◆ **ASSIGNED TASK**: Repeat the lines below exactly as written, please, from the line with "B: free radical" to the line with "Q: Put the candidates", both lines included, and no others.

◆ **DATA UNDER STUDY**:
☆ ☆ ☆ ☆ ☆

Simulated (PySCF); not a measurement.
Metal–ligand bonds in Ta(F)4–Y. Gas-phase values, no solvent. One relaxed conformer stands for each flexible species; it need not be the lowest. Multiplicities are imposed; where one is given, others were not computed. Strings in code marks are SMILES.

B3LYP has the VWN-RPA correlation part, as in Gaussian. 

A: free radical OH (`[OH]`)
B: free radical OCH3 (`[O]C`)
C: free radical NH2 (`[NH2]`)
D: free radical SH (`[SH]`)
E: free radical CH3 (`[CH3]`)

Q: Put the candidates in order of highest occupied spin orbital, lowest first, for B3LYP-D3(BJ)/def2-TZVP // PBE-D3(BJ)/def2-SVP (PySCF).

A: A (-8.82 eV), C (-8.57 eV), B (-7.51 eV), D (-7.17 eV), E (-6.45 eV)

☆ ☆ ☆ ☆ ☆

◆ **WRITTEN RESPONSE**:
B: free radical OCH3 (`[O]C`)
C: free radical NH2 (`[NH2]`)
D: free radical SH (`[SH]`)
E: free radical CH3 (`[CH3]`)

Q: Put the candidates in order of highest occupied spin orbital, lowest first, for B3LYP-D3(BJ)/def2-TZVP // PBE-D3(BJ)/def2-SVP (PySCF).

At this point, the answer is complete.